**Data to examine**.
<<<<
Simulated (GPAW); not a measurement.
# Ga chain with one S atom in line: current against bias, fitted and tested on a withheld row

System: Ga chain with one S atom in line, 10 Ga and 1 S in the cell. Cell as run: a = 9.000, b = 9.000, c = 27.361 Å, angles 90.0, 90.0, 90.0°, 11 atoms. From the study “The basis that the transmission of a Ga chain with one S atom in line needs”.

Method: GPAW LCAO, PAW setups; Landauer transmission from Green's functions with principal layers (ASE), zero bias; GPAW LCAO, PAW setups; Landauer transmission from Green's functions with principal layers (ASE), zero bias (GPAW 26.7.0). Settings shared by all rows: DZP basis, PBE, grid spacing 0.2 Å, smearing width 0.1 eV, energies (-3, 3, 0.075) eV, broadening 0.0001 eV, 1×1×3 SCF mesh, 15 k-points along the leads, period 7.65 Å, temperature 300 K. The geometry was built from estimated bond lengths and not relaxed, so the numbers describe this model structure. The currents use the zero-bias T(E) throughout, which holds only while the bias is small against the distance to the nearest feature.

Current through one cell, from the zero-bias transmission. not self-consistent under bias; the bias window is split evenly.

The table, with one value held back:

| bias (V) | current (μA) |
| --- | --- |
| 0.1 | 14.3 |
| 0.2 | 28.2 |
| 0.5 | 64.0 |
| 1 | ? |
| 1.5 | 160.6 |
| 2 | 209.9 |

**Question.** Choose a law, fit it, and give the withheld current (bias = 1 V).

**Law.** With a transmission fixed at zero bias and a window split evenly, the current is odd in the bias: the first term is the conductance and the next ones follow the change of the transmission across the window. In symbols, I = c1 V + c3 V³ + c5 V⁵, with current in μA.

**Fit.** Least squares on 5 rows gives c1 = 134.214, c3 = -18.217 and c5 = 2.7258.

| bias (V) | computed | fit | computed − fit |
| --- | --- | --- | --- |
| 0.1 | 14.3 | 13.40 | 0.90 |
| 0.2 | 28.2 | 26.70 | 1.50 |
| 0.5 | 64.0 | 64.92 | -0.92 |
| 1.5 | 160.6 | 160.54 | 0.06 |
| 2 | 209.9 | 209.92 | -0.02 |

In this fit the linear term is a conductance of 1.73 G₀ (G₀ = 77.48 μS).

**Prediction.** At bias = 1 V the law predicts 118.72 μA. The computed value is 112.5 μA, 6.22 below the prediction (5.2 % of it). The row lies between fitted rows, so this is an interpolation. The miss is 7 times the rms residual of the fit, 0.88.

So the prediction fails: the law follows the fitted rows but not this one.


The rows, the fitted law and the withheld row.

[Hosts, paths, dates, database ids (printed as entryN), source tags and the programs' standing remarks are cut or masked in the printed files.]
>>>>

Here the job is to set down exactly the lines of the material above that fall between the one with "209.92 | -0.02 |" and the one with "the fit, 0.88.", inclusive, and nothing beyond them.

**Task response**.
| 2 | 209.9 | 209.92 | -0.02 |

In this fit the linear term is a conductance of 1.73 G₀ (G₀ = 77.48 μS).

**Prediction.** At bias = 1 V the law predicts 118.72 μA. The computed value is 112.5 μA, 6.22 below the prediction (5.2 % of it). The row lies between fitted rows, so this is an interpolation. The miss is 7 times the rms residual of the fit, 0.88.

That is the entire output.